### Required action
Restating the data exactly is the whole task.

### Supplied data
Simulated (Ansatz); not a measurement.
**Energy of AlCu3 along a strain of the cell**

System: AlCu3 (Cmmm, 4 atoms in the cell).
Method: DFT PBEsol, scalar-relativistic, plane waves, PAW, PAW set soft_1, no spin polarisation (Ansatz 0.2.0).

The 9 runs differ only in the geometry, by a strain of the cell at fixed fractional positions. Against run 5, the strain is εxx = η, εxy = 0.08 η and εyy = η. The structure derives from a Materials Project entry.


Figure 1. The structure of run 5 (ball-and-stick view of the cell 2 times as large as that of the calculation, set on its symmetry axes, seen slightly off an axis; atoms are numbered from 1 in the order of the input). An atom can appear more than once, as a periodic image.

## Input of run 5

### Answer space
Simulated (Ansatz); not a measurement.
**Energy of AlCu3 along a strain of the cell**

System: AlCu3 (Cmmm, 4 atoms in the cell).
Method: DFT PBEsol, scalar-relativistic, plane waves, PAW, PAW set soft_1, no spin polarisation (Ansatz 0.2.0).

The 9 runs differ only in the geometry, by a strain of the cell at fixed fractional positions. Against run 5, the strain is εxx = η, εxy = 0.08 η and εyy = η. The structure derives from a Materials Project entry.


Figure 1. The structure of run 5 (ball-and-stick view of the cell 2 times as large as that of the calculation, set on its symmetry axes, seen slightly off an axis; atoms are numbered from 1 in the order of the input). An atom can appear more than once, as a periodic image.

## Input of run 5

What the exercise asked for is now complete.